-- WORK ORDER --
Type out the entries below again, character for character.

BEGIN PROVIDED DATA
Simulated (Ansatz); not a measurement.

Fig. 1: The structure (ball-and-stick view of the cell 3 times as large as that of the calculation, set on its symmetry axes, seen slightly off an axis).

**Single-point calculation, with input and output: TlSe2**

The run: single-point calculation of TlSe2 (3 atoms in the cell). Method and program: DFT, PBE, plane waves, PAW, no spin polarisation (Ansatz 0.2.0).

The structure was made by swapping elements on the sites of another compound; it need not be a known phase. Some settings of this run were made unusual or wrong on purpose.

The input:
END PROVIDED DATA

-- TASK RESPONSE --
Simulated (Ansatz); not a measurement.

Fig. 1: The structure (ball-and-stick view of the cell 3 times as large as that of the calculation, set on its symmetry axes, seen slightly off an axis).

**Single-point calculation, with input and output: TlSe2**

The run: single-point calculation of TlSe2 (3 atoms in the cell). Method and program: DFT, PBE, plane waves, PAW, no spin polarisation (Ansatz 0.2.0).

The structure was made by swapping elements on the sites of another compound; it need not be a known phase. Some settings of this run were made unusual or wrong on purpose.

The input:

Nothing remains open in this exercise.